Work order:
In full and word for word, restate the lines of the listing.

Dataset records:
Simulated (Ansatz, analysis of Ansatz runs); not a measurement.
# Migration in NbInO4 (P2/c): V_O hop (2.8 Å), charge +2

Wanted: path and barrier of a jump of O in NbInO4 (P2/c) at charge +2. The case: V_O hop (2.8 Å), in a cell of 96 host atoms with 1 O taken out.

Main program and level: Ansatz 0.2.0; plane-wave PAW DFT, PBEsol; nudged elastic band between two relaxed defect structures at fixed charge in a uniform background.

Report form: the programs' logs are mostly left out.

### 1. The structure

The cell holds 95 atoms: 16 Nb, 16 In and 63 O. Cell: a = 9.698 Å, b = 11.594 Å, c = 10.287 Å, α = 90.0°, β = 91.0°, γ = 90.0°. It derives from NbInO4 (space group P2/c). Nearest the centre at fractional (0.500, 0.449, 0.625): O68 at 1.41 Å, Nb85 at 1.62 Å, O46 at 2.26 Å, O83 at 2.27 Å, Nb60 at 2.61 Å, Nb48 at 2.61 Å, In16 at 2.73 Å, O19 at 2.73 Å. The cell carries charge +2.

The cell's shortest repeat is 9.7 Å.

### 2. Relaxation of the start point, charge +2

Exercise response:
Simulated (Ansatz, analysis of Ansatz runs); not a measurement.
# Migration in NbInO4 (P2/c): V_O hop (2.8 Å), charge +2

Wanted: path and barrier of a jump of O in NbInO4 (P2/c) at charge +2. The case: V_O hop (2.8 Å), in a cell of 96 host atoms with 1 O taken out.

Main program and level: Ansatz 0.2.0; plane-wave PAW DFT, PBEsol; nudged elastic band between two relaxed defect structures at fixed charge in a uniform background.

Report form: the programs' logs are mostly left out.

### 1. The structure

The cell holds 95 atoms: 16 Nb, 16 In and 63 O. Cell: a = 9.698 Å, b = 11.594 Å, c = 10.287 Å, α = 90.0°, β = 91.0°, γ = 90.0°. It derives from NbInO4 (space group P2/c). Nearest the centre at fractional (0.500, 0.449, 0.625): O68 at 1.41 Å, Nb85 at 1.62 Å, O46 at 2.26 Å, O83 at 2.27 Å, Nb60 at 2.61 Å, Nb48 at 2.61 Å, In16 at 2.73 Å, O19 at 2.73 Å. The cell carries charge +2.

The cell's shortest repeat is 9.7 Å.

### 2. Relaxation of the start point, charge +2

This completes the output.